# AVAILABLE DATA
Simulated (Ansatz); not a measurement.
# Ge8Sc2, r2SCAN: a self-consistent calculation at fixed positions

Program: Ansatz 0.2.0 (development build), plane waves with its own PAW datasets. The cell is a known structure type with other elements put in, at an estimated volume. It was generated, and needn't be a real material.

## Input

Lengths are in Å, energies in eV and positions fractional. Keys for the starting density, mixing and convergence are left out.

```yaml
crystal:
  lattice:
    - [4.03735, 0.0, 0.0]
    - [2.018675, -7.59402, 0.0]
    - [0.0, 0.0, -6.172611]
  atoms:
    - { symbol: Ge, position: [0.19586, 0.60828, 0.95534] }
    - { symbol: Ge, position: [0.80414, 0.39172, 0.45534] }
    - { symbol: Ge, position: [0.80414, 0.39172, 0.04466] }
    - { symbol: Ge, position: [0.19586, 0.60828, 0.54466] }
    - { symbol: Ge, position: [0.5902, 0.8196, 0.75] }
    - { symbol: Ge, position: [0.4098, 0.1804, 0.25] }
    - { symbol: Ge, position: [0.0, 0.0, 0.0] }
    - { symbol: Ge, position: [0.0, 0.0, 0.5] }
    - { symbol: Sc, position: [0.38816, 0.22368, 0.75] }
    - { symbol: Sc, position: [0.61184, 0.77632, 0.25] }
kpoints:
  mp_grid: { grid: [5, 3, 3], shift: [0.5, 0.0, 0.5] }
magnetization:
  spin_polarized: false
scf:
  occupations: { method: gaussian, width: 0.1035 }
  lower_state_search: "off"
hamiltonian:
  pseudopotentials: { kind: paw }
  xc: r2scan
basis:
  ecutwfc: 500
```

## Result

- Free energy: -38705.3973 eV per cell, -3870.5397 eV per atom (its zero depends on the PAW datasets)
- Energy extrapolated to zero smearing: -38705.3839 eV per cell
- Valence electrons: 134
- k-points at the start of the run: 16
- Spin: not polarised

# ACTION ITEM
In the data above, retype exactly and only the lines between the one holding "- Energy extrapolated" and the one holding "- k-points at the start of the run: 16", inclusive.

# EXERCISE RESULT
- Energy extrapolated to zero smearing: -38705.3839 eV per cell
- Valence electrons: 134
- k-points at the start of the run: 16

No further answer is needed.